- Information shown
--------------------------------------------------

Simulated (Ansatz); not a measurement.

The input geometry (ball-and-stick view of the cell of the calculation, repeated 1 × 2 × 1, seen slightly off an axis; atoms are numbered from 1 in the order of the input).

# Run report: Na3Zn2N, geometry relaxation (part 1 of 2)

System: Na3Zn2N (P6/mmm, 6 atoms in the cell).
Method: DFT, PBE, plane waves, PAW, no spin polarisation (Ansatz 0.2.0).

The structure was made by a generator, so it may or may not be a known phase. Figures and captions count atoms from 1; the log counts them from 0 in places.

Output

--------------------------------------------------

- Work item
Copy out word for word each line of the listing, from the very first line down to the line containing "System: Na3Zn2N (P6/mmm, 6", and stop after that line.

- Exercise answer
Simulated (Ansatz); not a measurement.

The input geometry (ball-and-stick view of the cell of the calculation, repeated 1 × 2 × 1, seen slightly off an axis; atoms are numbered from 1 in the order of the input).

# Run report: Na3Zn2N, geometry relaxation (part 1 of 2)

System: Na3Zn2N (P6/mmm, 6 atoms in the cell).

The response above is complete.